• _Supplied material_
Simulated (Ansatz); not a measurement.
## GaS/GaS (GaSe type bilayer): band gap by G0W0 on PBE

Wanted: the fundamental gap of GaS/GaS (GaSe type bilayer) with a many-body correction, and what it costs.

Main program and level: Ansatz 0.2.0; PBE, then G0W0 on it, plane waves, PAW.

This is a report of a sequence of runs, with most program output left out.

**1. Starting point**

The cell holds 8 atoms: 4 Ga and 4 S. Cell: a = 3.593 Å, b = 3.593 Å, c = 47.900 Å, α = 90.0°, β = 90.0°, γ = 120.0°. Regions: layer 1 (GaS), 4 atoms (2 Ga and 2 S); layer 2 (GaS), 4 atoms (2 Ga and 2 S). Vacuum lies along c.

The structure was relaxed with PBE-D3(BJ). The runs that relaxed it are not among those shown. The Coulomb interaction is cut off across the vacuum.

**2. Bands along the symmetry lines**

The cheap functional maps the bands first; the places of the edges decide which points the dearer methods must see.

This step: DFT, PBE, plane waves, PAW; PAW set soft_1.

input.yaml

• _Work item_
All of the records above are to be printed again exactly as they appear.

• _Response area_
Simulated (Ansatz); not a measurement.
## GaS/GaS (GaSe type bilayer): band gap by G0W0 on PBE

Wanted: the fundamental gap of GaS/GaS (GaSe type bilayer) with a many-body correction, and what it costs.

Main program and level: Ansatz 0.2.0; PBE, then G0W0 on it, plane waves, PAW.

This is a report of a sequence of runs, with most program output left out.

**1. Starting point**

The cell holds 8 atoms: 4 Ga and 4 S. Cell: a = 3.593 Å, b = 3.593 Å, c = 47.900 Å, α = 90.0°, β = 90.0°, γ = 120.0°. Regions: layer 1 (GaS), 4 atoms (2 Ga and 2 S); layer 2 (GaS), 4 atoms (2 Ga and 2 S). Vacuum lies along c.

The structure was relaxed with PBE-D3(BJ). The runs that relaxed it are not among those shown. The Coulomb interaction is cut off across the vacuum.

**2. Bands along the symmetry lines**

The cheap functional maps the bands first; the places of the edges decide which points the dearer methods must see.

This step: DFT, PBE, plane waves, PAW; PAW set soft_1.

input.yaml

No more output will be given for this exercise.